# WORK REQUEST
Find the line with "Settings: 96 host" in the entries below. Repeat it, every following line, and the line with "Barriers: single points", exactly and with nothing added.

# ENTRIES SHOWN
★ ★ ★

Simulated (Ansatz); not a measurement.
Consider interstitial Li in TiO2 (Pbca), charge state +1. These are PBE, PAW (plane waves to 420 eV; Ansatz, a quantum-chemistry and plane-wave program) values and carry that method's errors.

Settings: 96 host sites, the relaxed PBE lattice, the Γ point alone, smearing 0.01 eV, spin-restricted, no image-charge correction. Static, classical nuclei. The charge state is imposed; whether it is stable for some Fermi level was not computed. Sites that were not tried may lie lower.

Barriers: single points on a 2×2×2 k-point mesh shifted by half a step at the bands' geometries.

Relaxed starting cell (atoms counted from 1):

★ ★ ★

# YOUR SOLUTION
Settings: 96 host sites, the relaxed PBE lattice, the Γ point alone, smearing 0.01 eV, spin-restricted, no image-charge correction. Static, classical nuclei. The charge state is imposed; whether it is stable for some Fermi level was not computed. Sites that were not tried may lie lower.

Barriers: single points on a 2×2×2 k-point mesh shifted by half a step at the bands' geometries.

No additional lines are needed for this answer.